((

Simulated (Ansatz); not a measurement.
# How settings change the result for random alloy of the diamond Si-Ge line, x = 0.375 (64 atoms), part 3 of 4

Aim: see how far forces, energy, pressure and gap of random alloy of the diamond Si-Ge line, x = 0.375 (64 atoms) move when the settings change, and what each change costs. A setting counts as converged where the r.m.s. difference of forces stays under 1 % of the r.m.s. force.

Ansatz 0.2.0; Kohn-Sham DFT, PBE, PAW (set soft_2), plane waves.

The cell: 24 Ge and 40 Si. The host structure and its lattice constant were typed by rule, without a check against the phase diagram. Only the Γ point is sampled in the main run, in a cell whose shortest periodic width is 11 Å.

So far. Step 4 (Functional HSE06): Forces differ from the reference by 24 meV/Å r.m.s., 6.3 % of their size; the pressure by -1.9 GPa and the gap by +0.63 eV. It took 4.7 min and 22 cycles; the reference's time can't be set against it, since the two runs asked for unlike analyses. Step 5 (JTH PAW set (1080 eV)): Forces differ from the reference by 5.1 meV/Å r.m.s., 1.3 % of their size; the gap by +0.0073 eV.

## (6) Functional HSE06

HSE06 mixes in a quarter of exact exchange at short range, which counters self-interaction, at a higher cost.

))

* **BRIEF**
Please repeat all the records above exactly as they appear.

* **RESPONSE**
Simulated (Ansatz); not a measurement.
# How settings change the result for random alloy of the diamond Si-Ge line, x = 0.375 (64 atoms), part 3 of 4

Aim: see how far forces, energy, pressure and gap of random alloy of the diamond Si-Ge line, x = 0.375 (64 atoms) move when the settings change, and what each change costs. A setting counts as converged where the r.m.s. difference of forces stays under 1 % of the r.m.s. force.

Ansatz 0.2.0; Kohn-Sham DFT, PBE, PAW (set soft_2), plane waves.

The cell: 24 Ge and 40 Si. The host structure and its lattice constant were typed by rule, without a check against the phase diagram. Only the Γ point is sampled in the main run, in a cell whose shortest periodic width is 11 Å.

So far. Step 4 (Functional HSE06): Forces differ from the reference by 24 meV/Å r.m.s., 6.3 % of their size; the pressure by -1.9 GPa and the gap by +0.63 eV. It took 4.7 min and 22 cycles; the reference's time can't be set against it, since the two runs asked for unlike analyses. Step 5 (JTH PAW set (1080 eV)): Forces differ from the reference by 5.1 meV/Å r.m.s., 1.3 % of their size; the gap by +0.0073 eV.

## (6) Functional HSE06

HSE06 mixes in a quarter of exact exchange at short range, which counters self-interaction, at a higher cost.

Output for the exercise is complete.